*Data excerpts*.
= Beginning of Section =

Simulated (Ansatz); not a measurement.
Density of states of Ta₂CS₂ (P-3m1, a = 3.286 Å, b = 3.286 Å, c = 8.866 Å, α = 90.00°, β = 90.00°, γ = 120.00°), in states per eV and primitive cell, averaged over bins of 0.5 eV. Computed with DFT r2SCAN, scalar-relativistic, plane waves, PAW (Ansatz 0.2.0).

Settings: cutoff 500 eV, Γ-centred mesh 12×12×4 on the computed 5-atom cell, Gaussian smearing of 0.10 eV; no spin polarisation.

= End of Section =

*Exercise*.
Output the records above in their entirety, exactly.

*Reply*.
Simulated (Ansatz); not a measurement.
Density of states of Ta₂CS₂ (P-3m1, a = 3.286 Å, b = 3.286 Å, c = 8.866 Å, α = 90.00°, β = 90.00°, γ = 120.00°), in states per eV and primitive cell, averaged over bins of 0.5 eV. Computed with DFT r2SCAN, scalar-relativistic, plane waves, PAW (Ansatz 0.2.0).

Settings: cutoff 500 eV, Γ-centred mesh 12×12×4 on the computed 5-atom cell, Gaussian smearing of 0.10 eV; no spin polarisation.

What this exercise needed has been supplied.